[PROVIDED RECORDS Boundary: Start]

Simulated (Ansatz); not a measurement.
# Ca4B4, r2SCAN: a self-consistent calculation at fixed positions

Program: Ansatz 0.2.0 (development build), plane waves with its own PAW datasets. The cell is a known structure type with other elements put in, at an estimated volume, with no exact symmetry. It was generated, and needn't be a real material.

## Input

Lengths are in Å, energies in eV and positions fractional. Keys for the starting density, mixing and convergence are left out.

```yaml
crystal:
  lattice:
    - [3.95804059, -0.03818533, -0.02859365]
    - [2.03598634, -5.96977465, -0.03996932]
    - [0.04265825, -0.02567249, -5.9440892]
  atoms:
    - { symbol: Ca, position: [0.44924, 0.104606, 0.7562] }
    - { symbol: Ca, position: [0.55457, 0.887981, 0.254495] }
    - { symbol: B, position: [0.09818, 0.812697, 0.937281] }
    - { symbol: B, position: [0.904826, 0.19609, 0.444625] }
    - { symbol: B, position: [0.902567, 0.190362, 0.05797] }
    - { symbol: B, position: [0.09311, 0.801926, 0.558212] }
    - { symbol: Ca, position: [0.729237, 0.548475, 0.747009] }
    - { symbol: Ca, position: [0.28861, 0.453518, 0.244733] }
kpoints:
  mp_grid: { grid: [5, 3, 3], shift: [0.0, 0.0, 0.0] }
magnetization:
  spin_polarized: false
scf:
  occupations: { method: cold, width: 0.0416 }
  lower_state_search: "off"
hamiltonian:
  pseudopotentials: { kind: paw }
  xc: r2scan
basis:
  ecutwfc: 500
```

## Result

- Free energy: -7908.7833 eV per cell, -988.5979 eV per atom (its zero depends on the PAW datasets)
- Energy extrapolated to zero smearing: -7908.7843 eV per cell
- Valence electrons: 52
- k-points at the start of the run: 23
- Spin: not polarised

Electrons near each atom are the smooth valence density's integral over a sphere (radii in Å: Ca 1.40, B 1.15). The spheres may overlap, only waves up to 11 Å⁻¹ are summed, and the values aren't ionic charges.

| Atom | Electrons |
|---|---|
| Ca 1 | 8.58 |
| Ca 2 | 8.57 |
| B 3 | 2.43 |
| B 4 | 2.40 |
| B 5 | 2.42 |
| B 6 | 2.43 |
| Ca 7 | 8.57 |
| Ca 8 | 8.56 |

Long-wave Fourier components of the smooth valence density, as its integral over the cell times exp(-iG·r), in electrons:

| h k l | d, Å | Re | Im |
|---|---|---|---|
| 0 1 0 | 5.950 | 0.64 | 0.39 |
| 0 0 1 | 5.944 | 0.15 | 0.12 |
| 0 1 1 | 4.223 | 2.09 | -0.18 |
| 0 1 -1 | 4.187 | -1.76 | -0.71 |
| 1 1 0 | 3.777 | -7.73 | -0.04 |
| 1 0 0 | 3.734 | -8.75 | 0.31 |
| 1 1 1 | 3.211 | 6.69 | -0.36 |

[PROVIDED RECORDS Boundary: End]

#### [WORK ORDER]
Please output only the lines from the first line of the entries through the line with "- Spin: not polarised", both included, exactly as written.

#### [EXPECTED ANSWER]
Simulated (Ansatz); not a measurement.
# Ca4B4, r2SCAN: a self-consistent calculation at fixed positions

Program: Ansatz 0.2.0 (development build), plane waves with its own PAW datasets. The cell is a known structure type with other elements put in, at an estimated volume, with no exact symmetry. It was generated, and needn't be a real material.

## Input

Lengths are in Å, energies in eV and positions fractional. Keys for the starting density, mixing and convergence are left out.

```yaml
crystal:
  lattice:
    - [3.95804059, -0.03818533, -0.02859365]
    - [2.03598634, -5.96977465, -0.03996932]
    - [0.04265825, -0.02567249, -5.9440892]
  atoms:
    - { symbol: Ca, position: [0.44924, 0.104606, 0.7562] }
    - { symbol: Ca, position: [0.55457, 0.887981, 0.254495] }
    - { symbol: B, position: [0.09818, 0.812697, 0.937281] }
    - { symbol: B, position: [0.904826, 0.19609, 0.444625] }
    - { symbol: B, position: [0.902567, 0.190362, 0.05797] }
    - { symbol: B, position: [0.09311, 0.801926, 0.558212] }
    - { symbol: Ca, position: [0.729237, 0.548475, 0.747009] }
    - { symbol: Ca, position: [0.28861, 0.453518, 0.244733] }
kpoints:
  mp_grid: { grid: [5, 3, 3], shift: [0.0, 0.0, 0.0] }
magnetization:
  spin_polarized: false
scf:
  occupations: { method: cold, width: 0.0416 }
  lower_state_search: "off"
hamiltonian:
  pseudopotentials: { kind: paw }
  xc: r2scan
basis:
  ecutwfc: 500
```

## Result

- Free energy: -7908.7833 eV per cell, -988.5979 eV per atom (its zero depends on the PAW datasets)
- Energy extrapolated to zero smearing: -7908.7843 eV per cell
- Valence electrons: 52
- k-points at the start of the run: 23
- Spin: not polarised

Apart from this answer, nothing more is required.